# WORK TASK
Print out the complete set of records below, exactly as they read.

==================================================

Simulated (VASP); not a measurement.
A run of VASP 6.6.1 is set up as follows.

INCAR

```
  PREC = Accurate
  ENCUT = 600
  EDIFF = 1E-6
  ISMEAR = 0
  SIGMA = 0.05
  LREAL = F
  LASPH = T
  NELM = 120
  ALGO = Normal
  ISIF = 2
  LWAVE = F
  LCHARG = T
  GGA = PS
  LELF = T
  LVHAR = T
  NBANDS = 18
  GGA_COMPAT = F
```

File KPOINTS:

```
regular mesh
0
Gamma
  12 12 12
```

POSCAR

==================================================

# ANSWER SECTION
Simulated (VASP); not a measurement.
A run of VASP 6.6.1 is set up as follows.

INCAR

```
  PREC = Accurate
  ENCUT = 600
  EDIFF = 1E-6
  ISMEAR = 0
  SIGMA = 0.05
  LREAL = F
  LASPH = T
  NELM = 120
  ALGO = Normal
  ISIF = 2
  LWAVE = F
  LCHARG = T
  GGA = PS
  LELF = T
  LVHAR = T
  NBANDS = 18
  GGA_COMPAT = F
```

File KPOINTS:

```
regular mesh
0
Gamma
  12 12 12
```

POSCAR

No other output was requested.